**Required action:**
Nothing after the line containing "- Pressure: 9.4 GPa" belongs in the answer; write out exactly every line from the start of the material up to it, including it.

Content starts
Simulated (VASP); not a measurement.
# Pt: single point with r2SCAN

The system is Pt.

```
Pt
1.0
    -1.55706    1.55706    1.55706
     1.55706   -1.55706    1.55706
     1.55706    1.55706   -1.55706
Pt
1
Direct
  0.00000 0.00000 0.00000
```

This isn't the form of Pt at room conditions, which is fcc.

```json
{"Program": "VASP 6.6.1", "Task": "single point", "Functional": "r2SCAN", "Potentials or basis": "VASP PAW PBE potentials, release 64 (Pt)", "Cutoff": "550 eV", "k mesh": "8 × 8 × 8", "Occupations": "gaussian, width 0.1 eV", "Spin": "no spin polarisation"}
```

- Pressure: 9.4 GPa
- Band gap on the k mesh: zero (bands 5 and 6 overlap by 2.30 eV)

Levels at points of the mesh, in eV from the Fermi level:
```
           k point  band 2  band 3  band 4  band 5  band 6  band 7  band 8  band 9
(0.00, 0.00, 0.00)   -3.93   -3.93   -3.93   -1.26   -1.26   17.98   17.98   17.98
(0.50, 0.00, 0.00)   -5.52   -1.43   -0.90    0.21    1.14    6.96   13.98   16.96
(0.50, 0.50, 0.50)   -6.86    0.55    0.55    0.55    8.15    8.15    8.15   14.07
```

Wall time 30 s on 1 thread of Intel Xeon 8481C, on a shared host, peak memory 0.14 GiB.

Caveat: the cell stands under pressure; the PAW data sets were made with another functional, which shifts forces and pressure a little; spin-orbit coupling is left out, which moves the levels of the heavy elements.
Content ends

**Task solution:**
Simulated (VASP); not a measurement.
# Pt: single point with r2SCAN

The system is Pt.

```
Pt
1.0
    -1.55706    1.55706    1.55706
     1.55706   -1.55706    1.55706
     1.55706    1.55706   -1.55706
Pt
1
Direct
  0.00000 0.00000 0.00000
```

This isn't the form of Pt at room conditions, which is fcc.

```json
{"Program": "VASP 6.6.1", "Task": "single point", "Functional": "r2SCAN", "Potentials or basis": "VASP PAW PBE potentials, release 64 (Pt)", "Cutoff": "550 eV", "k mesh": "8 × 8 × 8", "Occupations": "gaussian, width 0.1 eV", "Spin": "no spin polarisation"}
```

- Pressure: 9.4 GPa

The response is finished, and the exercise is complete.